### Records shown
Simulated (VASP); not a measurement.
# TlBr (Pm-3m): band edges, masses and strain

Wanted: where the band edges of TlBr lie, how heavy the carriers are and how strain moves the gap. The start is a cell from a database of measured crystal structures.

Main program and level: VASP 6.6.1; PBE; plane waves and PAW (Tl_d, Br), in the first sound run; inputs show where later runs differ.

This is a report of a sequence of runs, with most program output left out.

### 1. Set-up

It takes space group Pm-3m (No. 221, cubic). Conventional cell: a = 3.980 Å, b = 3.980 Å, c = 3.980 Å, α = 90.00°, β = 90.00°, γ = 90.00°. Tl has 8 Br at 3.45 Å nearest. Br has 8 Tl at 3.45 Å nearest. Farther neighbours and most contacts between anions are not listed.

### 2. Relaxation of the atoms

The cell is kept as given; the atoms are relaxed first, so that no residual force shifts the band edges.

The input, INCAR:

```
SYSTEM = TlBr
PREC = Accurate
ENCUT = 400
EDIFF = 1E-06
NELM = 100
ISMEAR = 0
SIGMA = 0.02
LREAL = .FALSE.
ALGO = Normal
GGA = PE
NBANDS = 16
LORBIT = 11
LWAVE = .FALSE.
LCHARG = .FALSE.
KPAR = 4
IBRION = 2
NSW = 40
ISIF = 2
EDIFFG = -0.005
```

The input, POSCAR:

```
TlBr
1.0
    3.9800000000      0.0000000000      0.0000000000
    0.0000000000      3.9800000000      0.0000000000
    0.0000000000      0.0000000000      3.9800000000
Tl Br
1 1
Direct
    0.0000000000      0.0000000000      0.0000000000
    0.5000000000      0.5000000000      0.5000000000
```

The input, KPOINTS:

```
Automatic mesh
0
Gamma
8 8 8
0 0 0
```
######

Restate the records above verbatim up to and including the line containing "### 1. Set-up".

- **Your solution**:
Simulated (VASP); not a measurement.
# TlBr (Pm-3m): band edges, masses and strain

Wanted: where the band edges of TlBr lie, how heavy the carriers are and how strain moves the gap. The start is a cell from a database of measured crystal structures.

Main program and level: VASP 6.6.1; PBE; plane waves and PAW (Tl_d, Br), in the first sound run; inputs show where later runs differ.

This is a report of a sequence of runs, with most program output left out.

### 1. Set-up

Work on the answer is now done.